AVAILABLE DATA ->
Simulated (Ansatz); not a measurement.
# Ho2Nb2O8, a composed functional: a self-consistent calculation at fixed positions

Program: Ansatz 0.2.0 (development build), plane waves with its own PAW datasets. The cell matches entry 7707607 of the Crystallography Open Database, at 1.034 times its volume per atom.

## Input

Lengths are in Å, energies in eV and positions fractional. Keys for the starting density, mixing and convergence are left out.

WORK ORDER ->
Nothing in the data may be left out. Copy all of it exactly.

ANSWER SPACE ->
Simulated (Ansatz); not a measurement.
# Ho2Nb2O8, a composed functional: a self-consistent calculation at fixed positions

Program: Ansatz 0.2.0 (development build), plane waves with its own PAW datasets. The cell matches entry 7707607 of the Crystallography Open Database, at 1.034 times its volume per atom.

## Input

Lengths are in Å, energies in eV and positions fractional. Keys for the starting density, mixing and convergence are left out.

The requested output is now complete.